_REQUIREMENT_. From the data below, retype exactly the lines starting with the one that contains "- Energy extrapolated" and ending with the one that contains "Ca 2 | 8.38 |", both included.

_STORED DATA_.
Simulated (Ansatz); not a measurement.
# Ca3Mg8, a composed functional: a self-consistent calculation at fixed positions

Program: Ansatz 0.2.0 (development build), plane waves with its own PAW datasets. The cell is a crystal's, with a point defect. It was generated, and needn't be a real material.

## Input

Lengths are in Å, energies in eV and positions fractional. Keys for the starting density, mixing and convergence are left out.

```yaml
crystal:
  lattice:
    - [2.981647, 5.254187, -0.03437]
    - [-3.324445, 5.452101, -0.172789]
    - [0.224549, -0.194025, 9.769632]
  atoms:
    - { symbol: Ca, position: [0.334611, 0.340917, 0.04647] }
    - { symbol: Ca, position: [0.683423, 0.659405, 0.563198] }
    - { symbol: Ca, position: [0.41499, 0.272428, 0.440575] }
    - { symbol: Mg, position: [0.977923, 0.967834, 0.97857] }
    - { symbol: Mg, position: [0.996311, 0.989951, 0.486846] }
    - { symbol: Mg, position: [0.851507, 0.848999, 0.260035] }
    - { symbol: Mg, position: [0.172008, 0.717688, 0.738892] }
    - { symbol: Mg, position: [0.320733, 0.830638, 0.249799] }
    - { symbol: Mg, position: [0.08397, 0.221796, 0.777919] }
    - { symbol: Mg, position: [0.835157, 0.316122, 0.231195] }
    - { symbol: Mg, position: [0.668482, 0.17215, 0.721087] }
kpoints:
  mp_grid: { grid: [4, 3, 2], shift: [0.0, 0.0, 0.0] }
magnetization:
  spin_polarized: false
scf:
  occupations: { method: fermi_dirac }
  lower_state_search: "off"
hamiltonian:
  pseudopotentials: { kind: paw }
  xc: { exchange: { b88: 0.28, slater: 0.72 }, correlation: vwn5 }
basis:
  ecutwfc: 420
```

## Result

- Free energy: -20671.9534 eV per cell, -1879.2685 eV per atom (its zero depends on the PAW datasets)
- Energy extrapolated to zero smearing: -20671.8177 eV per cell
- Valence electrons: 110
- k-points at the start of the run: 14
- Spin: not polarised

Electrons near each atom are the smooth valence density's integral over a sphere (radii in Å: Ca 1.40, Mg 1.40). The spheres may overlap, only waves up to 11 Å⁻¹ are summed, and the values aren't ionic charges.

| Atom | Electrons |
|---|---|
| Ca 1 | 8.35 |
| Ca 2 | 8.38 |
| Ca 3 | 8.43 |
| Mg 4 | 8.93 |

_REPLY_.
- Energy extrapolated to zero smearing: -20671.8177 eV per cell
- Valence electrons: 110
- k-points at the start of the run: 14
- Spin: not polarised

Electrons near each atom are the smooth valence density's integral over a sphere (radii in Å: Ca 1.40, Mg 1.40). The spheres may overlap, only waves up to 11 Å⁻¹ are summed, and the values aren't ionic charges.

| Atom | Electrons |
|---|---|
| Ca 1 | 8.35 |
| Ca 2 | 8.38 |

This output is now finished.